● Requirement
Reproduce exactly the lines below, from the first through the one containing "less VASP |", and nothing more.

● Information
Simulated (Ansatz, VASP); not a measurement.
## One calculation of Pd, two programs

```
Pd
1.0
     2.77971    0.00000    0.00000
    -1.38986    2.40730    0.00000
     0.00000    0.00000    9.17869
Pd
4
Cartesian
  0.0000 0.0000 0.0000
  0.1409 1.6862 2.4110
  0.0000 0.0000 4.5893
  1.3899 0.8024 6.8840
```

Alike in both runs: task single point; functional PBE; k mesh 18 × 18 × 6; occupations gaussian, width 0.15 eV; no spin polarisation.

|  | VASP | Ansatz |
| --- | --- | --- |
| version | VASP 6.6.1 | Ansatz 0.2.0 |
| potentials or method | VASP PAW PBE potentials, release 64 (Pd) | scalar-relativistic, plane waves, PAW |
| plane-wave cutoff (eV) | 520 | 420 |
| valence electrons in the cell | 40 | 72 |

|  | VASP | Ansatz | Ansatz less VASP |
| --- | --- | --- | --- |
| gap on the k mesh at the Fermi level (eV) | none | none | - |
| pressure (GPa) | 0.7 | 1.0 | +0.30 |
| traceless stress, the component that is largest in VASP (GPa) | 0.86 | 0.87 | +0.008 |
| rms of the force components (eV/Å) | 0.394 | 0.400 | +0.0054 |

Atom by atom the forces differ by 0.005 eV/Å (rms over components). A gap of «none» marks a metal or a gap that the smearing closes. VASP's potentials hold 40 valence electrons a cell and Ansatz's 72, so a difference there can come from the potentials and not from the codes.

● Your response
Simulated (Ansatz, VASP); not a measurement.
## One calculation of Pd, two programs

```
Pd
1.0
     2.77971    0.00000    0.00000
    -1.38986    2.40730    0.00000
     0.00000    0.00000    9.17869
Pd
4
Cartesian
  0.0000 0.0000 0.0000
  0.1409 1.6862 2.4110
  0.0000 0.0000 4.5893
  1.3899 0.8024 6.8840
```

Alike in both runs: task single point; functional PBE; k mesh 18 × 18 × 6; occupations gaussian, width 0.15 eV; no spin polarisation.

|  | VASP | Ansatz |
| --- | --- | --- |
| version | VASP 6.6.1 | Ansatz 0.2.0 |
| potentials or method | VASP PAW PBE potentials, release 64 (Pd) | scalar-relativistic, plane waves, PAW |
| plane-wave cutoff (eV) | 520 | 420 |
| valence electrons in the cell | 40 | 72 |

|  | VASP | Ansatz | Ansatz less VASP |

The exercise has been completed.